**DATA PROVIDED:**
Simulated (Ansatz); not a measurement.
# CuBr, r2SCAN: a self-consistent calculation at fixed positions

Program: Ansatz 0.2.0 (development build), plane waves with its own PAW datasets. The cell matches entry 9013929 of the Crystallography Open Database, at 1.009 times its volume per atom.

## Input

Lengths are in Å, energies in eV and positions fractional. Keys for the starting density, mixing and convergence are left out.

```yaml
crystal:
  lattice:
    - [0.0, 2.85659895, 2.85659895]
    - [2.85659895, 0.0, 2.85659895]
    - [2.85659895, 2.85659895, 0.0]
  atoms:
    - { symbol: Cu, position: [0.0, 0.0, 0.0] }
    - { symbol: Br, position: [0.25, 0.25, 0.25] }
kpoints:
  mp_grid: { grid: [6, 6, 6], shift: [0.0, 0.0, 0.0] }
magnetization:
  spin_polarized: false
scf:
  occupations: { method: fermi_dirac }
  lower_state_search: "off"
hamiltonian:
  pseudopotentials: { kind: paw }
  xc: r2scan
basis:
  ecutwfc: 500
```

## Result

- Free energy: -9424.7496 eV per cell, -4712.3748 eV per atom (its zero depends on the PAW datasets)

**ACTION ITEM:** Print the full listing again, word for word.

**TASK SOLUTION:**
Simulated (Ansatz); not a measurement.
# CuBr, r2SCAN: a self-consistent calculation at fixed positions

Program: Ansatz 0.2.0 (development build), plane waves with its own PAW datasets. The cell matches entry 9013929 of the Crystallography Open Database, at 1.009 times its volume per atom.

## Input

Lengths are in Å, energies in eV and positions fractional. Keys for the starting density, mixing and convergence are left out.

```yaml
crystal:
  lattice:
    - [0.0, 2.85659895, 2.85659895]
    - [2.85659895, 0.0, 2.85659895]
    - [2.85659895, 2.85659895, 0.0]
  atoms:
    - { symbol: Cu, position: [0.0, 0.0, 0.0] }
    - { symbol: Br, position: [0.25, 0.25, 0.25] }
kpoints:
  mp_grid: { grid: [6, 6, 6], shift: [0.0, 0.0, 0.0] }
magnetization:
  spin_polarized: false
scf:
  occupations: { method: fermi_dirac }
  lower_state_search: "off"
hamiltonian:
  pseudopotentials: { kind: paw }
  xc: r2scan
basis:
  ecutwfc: 500
```

## Result

- Free energy: -9424.7496 eV per cell, -4712.3748 eV per atom (its zero depends on the PAW datasets)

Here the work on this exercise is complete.